**Exercise**
Only the lines below between the ones containing "Problem. Volume from" and "Solution. Mean -3.6", inclusive, are to be reproduced, each exactly as it stands.

**Data extracts**
□ □ □ □ □ □ □

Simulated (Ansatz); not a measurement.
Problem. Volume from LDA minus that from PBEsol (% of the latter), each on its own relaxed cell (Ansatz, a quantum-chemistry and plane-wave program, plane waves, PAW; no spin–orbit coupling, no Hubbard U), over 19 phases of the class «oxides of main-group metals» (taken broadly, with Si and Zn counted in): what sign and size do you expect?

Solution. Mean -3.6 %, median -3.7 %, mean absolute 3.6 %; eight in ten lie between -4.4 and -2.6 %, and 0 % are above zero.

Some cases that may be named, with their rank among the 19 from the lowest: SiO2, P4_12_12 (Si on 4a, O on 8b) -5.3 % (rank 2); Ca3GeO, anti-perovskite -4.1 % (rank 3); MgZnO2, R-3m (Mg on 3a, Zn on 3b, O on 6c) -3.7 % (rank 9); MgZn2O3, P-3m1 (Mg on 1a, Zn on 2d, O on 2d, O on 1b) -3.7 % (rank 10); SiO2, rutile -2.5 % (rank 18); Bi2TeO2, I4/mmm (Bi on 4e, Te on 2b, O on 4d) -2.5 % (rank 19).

□ □ □ □ □ □ □

**Answer section**
Problem. Volume from LDA minus that from PBEsol (% of the latter), each on its own relaxed cell (Ansatz, a quantum-chemistry and plane-wave program, plane waves, PAW; no spin–orbit coupling, no Hubbard U), over 19 phases of the class «oxides of main-group metals» (taken broadly, with Si and Zn counted in): what sign and size do you expect?

Solution. Mean -3.6 %, median -3.7 %, mean absolute 3.6 %; eight in ten lie between -4.4 and -2.6 %, and 0 % are above zero.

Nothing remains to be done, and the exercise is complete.